+++ AVAILABLE DATA

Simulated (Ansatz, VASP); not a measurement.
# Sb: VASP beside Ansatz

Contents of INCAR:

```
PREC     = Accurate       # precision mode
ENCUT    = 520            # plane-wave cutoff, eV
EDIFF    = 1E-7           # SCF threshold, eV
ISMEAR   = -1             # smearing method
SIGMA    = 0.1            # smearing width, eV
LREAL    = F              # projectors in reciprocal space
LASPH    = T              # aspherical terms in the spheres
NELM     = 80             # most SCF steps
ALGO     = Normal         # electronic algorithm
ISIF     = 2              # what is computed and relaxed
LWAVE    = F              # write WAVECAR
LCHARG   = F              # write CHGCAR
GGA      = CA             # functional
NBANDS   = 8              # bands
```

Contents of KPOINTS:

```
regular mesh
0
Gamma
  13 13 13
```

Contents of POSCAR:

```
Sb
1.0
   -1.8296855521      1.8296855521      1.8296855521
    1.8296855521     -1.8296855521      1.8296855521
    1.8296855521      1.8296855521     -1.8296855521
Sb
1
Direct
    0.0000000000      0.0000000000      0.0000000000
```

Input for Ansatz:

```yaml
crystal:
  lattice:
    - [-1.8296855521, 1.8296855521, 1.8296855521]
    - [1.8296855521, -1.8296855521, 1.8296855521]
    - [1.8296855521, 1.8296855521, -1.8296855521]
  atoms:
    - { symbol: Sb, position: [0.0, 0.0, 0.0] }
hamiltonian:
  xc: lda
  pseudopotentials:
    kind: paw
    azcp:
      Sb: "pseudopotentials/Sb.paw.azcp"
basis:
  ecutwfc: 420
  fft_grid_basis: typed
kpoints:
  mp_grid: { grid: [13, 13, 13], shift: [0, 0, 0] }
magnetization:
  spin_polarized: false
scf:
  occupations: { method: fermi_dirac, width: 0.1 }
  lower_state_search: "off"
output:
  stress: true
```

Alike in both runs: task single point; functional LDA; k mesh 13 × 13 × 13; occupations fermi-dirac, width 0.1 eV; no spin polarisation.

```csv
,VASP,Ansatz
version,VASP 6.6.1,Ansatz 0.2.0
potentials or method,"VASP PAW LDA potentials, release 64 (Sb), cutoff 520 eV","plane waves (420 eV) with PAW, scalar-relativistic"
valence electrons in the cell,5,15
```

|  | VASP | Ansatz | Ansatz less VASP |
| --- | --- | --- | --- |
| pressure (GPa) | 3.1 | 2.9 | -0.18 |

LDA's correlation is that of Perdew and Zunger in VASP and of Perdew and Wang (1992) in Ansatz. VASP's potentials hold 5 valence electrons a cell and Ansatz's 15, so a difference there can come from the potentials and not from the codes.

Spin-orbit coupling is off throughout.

++++++

- _WORK ITEM_:
Exact reproduction is required: output the lines from the start of the entries above through the line with "2.9 | -0.18 |".

- _PROBLEM SOLUTION_:
Simulated (Ansatz, VASP); not a measurement.
# Sb: VASP beside Ansatz

Contents of INCAR:

```
PREC     = Accurate       # precision mode
ENCUT    = 520            # plane-wave cutoff, eV
EDIFF    = 1E-7           # SCF threshold, eV
ISMEAR   = -1             # smearing method
SIGMA    = 0.1            # smearing width, eV
LREAL    = F              # projectors in reciprocal space
LASPH    = T              # aspherical terms in the spheres
NELM     = 80             # most SCF steps
ALGO     = Normal         # electronic algorithm
ISIF     = 2              # what is computed and relaxed
LWAVE    = F              # write WAVECAR
LCHARG   = F              # write CHGCAR
GGA      = CA             # functional
NBANDS   = 8              # bands
```

Contents of KPOINTS:

```
regular mesh
0
Gamma
  13 13 13
```

Contents of POSCAR:

```
Sb
1.0
   -1.8296855521      1.8296855521      1.8296855521
    1.8296855521     -1.8296855521      1.8296855521
    1.8296855521      1.8296855521     -1.8296855521
Sb
1
Direct
    0.0000000000      0.0000000000      0.0000000000
```

Input for Ansatz:

```yaml
crystal:
  lattice:
    - [-1.8296855521, 1.8296855521, 1.8296855521]
    - [1.8296855521, -1.8296855521, 1.8296855521]
    - [1.8296855521, 1.8296855521, -1.8296855521]
  atoms:
    - { symbol: Sb, position: [0.0, 0.0, 0.0] }
hamiltonian:
  xc: lda
  pseudopotentials:
    kind: paw
    azcp:
      Sb: "pseudopotentials/Sb.paw.azcp"
basis:
  ecutwfc: 420
  fft_grid_basis: typed
kpoints:
  mp_grid: { grid: [13, 13, 13], shift: [0, 0, 0] }
magnetization:
  spin_polarized: false
scf:
  occupations: { method: fermi_dirac, width: 0.1 }
  lower_state_search: "off"
output:
  stress: true
```

Alike in both runs: task single point; functional LDA; k mesh 13 × 13 × 13; occupations fermi-dirac, width 0.1 eV; no spin polarisation.

```csv
,VASP,Ansatz
version,VASP 6.6.1,Ansatz 0.2.0
potentials or method,"VASP PAW LDA potentials, release 64 (Sb), cutoff 520 eV","plane waves (420 eV) with PAW, scalar-relativistic"
valence electrons in the cell,5,15
```

|  | VASP | Ansatz | Ansatz less VASP |
| --- | --- | --- | --- |
| pressure (GPa) | 3.1 | 2.9 | -0.18 |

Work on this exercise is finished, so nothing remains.